> Assignment: The following data has a line with "# Where the" and a line with "Mn₃AlC (space group". Write out exactly those lines and all the lines between them.

> Dataset:
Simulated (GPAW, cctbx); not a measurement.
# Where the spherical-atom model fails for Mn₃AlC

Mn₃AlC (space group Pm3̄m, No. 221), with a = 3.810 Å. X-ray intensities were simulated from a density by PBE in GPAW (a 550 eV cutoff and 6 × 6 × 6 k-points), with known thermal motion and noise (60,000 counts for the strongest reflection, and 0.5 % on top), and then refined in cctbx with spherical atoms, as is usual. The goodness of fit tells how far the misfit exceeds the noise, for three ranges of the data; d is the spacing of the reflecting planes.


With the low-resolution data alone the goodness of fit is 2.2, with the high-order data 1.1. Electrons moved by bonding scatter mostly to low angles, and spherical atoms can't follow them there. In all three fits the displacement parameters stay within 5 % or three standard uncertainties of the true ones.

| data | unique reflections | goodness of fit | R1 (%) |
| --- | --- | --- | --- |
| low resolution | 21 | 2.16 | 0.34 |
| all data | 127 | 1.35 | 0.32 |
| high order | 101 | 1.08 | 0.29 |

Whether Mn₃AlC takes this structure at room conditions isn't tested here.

> Task result:
# Where the spherical-atom model fails for Mn₃AlC

Mn₃AlC (space group Pm3̄m, No. 221), with a = 3.810 Å. X-ray intensities were simulated from a density by PBE in GPAW (a 550 eV cutoff and 6 × 6 × 6 k-points), with known thermal motion and noise (60,000 counts for the strongest reflection, and 0.5 % on top), and then refined in cctbx with spherical atoms, as is usual. The goodness of fit tells how far the misfit exceeds the noise, for three ranges of the data; d is the spacing of the reflecting planes.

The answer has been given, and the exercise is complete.